..............................

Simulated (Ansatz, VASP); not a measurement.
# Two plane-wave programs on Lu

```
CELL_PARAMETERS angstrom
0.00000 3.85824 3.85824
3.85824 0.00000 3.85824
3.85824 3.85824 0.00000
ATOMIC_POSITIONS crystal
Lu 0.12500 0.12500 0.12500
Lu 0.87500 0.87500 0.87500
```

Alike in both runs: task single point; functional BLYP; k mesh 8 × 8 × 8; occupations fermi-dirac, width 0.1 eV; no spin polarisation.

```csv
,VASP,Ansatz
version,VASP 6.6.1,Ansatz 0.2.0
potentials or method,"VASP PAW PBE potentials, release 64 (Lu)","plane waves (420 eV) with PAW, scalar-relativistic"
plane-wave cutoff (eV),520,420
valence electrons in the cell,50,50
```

..............................

### Brief:
Please repeat every entry, exactly as it was written.

### Written reply:
Simulated (Ansatz, VASP); not a measurement.
# Two plane-wave programs on Lu

```
CELL_PARAMETERS angstrom
0.00000 3.85824 3.85824
3.85824 0.00000 3.85824
3.85824 3.85824 0.00000
ATOMIC_POSITIONS crystal
Lu 0.12500 0.12500 0.12500
Lu 0.87500 0.87500 0.87500
```

Alike in both runs: task single point; functional BLYP; k mesh 8 × 8 × 8; occupations fermi-dirac, width 0.1 eV; no spin polarisation.

```csv
,VASP,Ansatz
version,VASP 6.6.1,Ansatz 0.2.0
potentials or method,"VASP PAW PBE potentials, release 64 (Lu)","plane waves (420 eV) with PAW, scalar-relativistic"
plane-wave cutoff (eV),520,420
valence electrons in the cell,50,50
```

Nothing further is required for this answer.